### Requirement
Repeat exactly the lines of the listing below, please, starting with the first and ending with the line containing "## 9. Point d = 6.00 Å"; leave out the rest.

### Material shown
───

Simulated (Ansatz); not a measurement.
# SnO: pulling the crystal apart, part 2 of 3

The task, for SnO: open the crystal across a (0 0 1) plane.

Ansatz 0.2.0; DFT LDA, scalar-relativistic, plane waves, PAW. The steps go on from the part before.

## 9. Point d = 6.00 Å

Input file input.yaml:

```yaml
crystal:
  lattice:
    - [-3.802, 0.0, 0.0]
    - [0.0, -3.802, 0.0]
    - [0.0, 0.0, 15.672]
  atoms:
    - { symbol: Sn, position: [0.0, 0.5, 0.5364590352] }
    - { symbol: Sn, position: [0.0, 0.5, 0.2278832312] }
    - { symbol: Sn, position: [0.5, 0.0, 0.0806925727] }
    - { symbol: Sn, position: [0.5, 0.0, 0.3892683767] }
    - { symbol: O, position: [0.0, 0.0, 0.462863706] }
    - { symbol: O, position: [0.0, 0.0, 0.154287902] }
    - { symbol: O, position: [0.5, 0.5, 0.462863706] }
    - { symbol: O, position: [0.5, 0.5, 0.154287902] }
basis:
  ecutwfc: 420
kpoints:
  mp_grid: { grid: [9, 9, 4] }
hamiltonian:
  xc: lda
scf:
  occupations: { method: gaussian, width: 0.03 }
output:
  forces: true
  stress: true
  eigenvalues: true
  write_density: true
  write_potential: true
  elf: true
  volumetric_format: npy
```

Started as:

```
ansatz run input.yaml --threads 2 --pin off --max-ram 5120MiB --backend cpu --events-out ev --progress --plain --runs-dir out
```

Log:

───

### Response
Simulated (Ansatz); not a measurement.
# SnO: pulling the crystal apart, part 2 of 3

The task, for SnO: open the crystal across a (0 0 1) plane.

Ansatz 0.2.0; DFT LDA, scalar-relativistic, plane waves, PAW. The steps go on from the part before.

## 9. Point d = 6.00 Å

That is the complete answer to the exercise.